* _EXTRACTED ENTRIES_
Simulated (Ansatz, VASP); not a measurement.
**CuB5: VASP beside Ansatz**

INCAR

* _ACTIVITY_
Repeat each of the records exactly as written.

* _RESPONSE AREA_
Simulated (Ansatz, VASP); not a measurement.
**CuB5: VASP beside Ansatz**

INCAR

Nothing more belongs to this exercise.